====== ENTRIES SUPPLIED

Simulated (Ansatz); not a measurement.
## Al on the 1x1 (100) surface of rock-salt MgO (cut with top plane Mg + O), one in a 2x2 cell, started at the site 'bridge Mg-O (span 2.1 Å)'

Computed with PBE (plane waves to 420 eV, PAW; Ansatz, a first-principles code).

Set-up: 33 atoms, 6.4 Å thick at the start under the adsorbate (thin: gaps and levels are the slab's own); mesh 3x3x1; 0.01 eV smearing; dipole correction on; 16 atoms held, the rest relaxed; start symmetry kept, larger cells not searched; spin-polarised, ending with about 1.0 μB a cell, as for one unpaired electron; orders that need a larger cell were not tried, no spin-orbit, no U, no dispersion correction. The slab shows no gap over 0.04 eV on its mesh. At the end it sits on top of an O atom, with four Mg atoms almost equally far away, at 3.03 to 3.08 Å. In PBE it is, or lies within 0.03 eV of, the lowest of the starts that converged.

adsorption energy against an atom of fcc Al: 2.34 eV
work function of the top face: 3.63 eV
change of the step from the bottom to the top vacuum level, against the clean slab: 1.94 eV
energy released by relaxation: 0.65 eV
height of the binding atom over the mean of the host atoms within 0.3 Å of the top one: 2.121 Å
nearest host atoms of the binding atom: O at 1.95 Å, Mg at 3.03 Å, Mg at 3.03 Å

============

# WORK ORDER:
Transcribe the listing from start to finish, exactly as given.

# TASK OUTPUT:
Simulated (Ansatz); not a measurement.
## Al on the 1x1 (100) surface of rock-salt MgO (cut with top plane Mg + O), one in a 2x2 cell, started at the site 'bridge Mg-O (span 2.1 Å)'

Computed with PBE (plane waves to 420 eV, PAW; Ansatz, a first-principles code).

Set-up: 33 atoms, 6.4 Å thick at the start under the adsorbate (thin: gaps and levels are the slab's own); mesh 3x3x1; 0.01 eV smearing; dipole correction on; 16 atoms held, the rest relaxed; start symmetry kept, larger cells not searched; spin-polarised, ending with about 1.0 μB a cell, as for one unpaired electron; orders that need a larger cell were not tried, no spin-orbit, no U, no dispersion correction. The slab shows no gap over 0.04 eV on its mesh. At the end it sits on top of an O atom, with four Mg atoms almost equally far away, at 3.03 to 3.08 Å. In PBE it is, or lies within 0.03 eV of, the lowest of the starts that converged.

adsorption energy against an atom of fcc Al: 2.34 eV
work function of the top face: 3.63 eV
change of the step from the bottom to the top vacuum level, against the clean slab: 1.94 eV
energy released by relaxation: 0.65 eV
height of the binding atom over the mean of the host atoms within 0.3 Å of the top one: 2.121 Å
nearest host atoms of the binding atom: O at 1.95 Å, Mg at 3.03 Å, Mg at 3.03 Å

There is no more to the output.